Retype the listing without any alteration.

[SUPPLIED RECORDS Boundary: Start]
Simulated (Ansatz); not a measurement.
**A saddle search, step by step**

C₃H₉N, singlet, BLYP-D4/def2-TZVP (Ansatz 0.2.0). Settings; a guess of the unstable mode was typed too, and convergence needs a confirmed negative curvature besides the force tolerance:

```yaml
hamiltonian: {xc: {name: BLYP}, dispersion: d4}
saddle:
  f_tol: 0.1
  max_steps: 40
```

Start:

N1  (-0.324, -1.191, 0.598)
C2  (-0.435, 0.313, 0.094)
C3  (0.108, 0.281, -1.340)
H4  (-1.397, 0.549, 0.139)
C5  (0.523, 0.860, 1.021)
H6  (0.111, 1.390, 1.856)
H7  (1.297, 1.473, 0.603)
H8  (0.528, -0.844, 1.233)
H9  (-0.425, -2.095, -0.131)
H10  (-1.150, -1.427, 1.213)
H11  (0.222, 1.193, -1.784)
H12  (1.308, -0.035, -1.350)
[SUPPLIED RECORDS Boundary: End]

[RESPONSE AREA]:
Simulated (Ansatz); not a measurement.
**A saddle search, step by step**

C₃H₉N, singlet, BLYP-D4/def2-TZVP (Ansatz 0.2.0). Settings; a guess of the unstable mode was typed too, and convergence needs a confirmed negative curvature besides the force tolerance:

```yaml
hamiltonian: {xc: {name: BLYP}, dispersion: d4}
saddle:
  f_tol: 0.1
  max_steps: 40
```

Start:

N1  (-0.324, -1.191, 0.598)
C2  (-0.435, 0.313, 0.094)
C3  (0.108, 0.281, -1.340)
H4  (-1.397, 0.549, 0.139)
C5  (0.523, 0.860, 1.021)
H6  (0.111, 1.390, 1.856)
H7  (1.297, 1.473, 0.603)
H8  (0.528, -0.844, 1.233)
H9  (-0.425, -2.095, -0.131)
H10  (-1.150, -1.427, 1.213)
H11  (0.222, 1.193, -1.784)
H12  (1.308, -0.035, -1.350)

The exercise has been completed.